Work order: Reproduce the entire listing below verbatim.

++++++++++

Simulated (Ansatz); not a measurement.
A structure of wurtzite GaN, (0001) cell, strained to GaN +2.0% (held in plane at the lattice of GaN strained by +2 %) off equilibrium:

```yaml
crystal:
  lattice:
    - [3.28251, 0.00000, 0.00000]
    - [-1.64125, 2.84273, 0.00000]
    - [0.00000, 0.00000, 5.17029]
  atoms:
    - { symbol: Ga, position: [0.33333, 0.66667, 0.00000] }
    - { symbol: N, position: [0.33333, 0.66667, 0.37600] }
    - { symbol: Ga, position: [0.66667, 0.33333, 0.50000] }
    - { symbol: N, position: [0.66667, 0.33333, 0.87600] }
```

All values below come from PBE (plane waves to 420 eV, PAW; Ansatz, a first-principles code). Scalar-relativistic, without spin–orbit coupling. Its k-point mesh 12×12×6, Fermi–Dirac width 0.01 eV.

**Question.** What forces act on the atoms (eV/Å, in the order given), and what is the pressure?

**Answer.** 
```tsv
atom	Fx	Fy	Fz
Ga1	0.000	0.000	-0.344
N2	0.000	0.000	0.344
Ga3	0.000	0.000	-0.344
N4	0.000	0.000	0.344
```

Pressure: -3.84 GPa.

++++++++++

Result:
Simulated (Ansatz); not a measurement.
A structure of wurtzite GaN, (0001) cell, strained to GaN +2.0% (held in plane at the lattice of GaN strained by +2 %) off equilibrium:

```yaml
crystal:
  lattice:
    - [3.28251, 0.00000, 0.00000]
    - [-1.64125, 2.84273, 0.00000]
    - [0.00000, 0.00000, 5.17029]
  atoms:
    - { symbol: Ga, position: [0.33333, 0.66667, 0.00000] }
    - { symbol: N, position: [0.33333, 0.66667, 0.37600] }
    - { symbol: Ga, position: [0.66667, 0.33333, 0.50000] }
    - { symbol: N, position: [0.66667, 0.33333, 0.87600] }
```

All values below come from PBE (plane waves to 420 eV, PAW; Ansatz, a first-principles code). Scalar-relativistic, without spin–orbit coupling. Its k-point mesh 12×12×6, Fermi–Dirac width 0.01 eV.

**Question.** What forces act on the atoms (eV/Å, in the order given), and what is the pressure?

**Answer.** 
```tsv
atom	Fx	Fy	Fz
Ga1	0.000	0.000	-0.344
N2	0.000	0.000	0.344
Ga3	0.000	0.000	-0.344
N4	0.000	0.000	0.344
```

Pressure: -3.84 GPa.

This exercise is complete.